[DATASET EXCERPTS Boundary: Start]
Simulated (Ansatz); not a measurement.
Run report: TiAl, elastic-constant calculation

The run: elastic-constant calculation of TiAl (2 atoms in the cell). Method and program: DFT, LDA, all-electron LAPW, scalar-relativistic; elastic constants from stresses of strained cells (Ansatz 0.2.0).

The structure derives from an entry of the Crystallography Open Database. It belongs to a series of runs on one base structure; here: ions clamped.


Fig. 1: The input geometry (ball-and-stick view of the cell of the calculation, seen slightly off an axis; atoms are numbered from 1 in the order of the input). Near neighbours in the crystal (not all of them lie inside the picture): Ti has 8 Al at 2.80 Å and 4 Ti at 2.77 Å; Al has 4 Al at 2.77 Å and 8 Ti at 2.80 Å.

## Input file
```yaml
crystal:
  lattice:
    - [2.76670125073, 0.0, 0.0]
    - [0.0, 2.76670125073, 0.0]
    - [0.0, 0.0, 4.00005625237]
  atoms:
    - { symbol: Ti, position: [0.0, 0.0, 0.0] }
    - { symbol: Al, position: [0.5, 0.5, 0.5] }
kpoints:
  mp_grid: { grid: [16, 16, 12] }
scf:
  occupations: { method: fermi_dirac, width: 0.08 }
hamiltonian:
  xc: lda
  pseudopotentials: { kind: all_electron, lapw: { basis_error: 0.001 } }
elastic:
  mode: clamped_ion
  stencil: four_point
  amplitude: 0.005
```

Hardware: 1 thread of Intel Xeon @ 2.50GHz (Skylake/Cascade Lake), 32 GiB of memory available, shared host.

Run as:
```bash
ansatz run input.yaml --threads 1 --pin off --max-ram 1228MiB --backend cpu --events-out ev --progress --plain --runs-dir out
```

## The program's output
[DATASET EXCERPTS Boundary: End]

| TASK ITEM |
The line containing "The structure derives" marks the end: copy exactly every line from the top of the data above down to it, that line included.

| EXERCISE ANSWER |
Simulated (Ansatz); not a measurement.
Run report: TiAl, elastic-constant calculation

The run: elastic-constant calculation of TiAl (2 atoms in the cell). Method and program: DFT, LDA, all-electron LAPW, scalar-relativistic; elastic constants from stresses of strained cells (Ansatz 0.2.0).

The structure derives from an entry of the Crystallography Open Database. It belongs to a series of runs on one base structure; here: ions clamped.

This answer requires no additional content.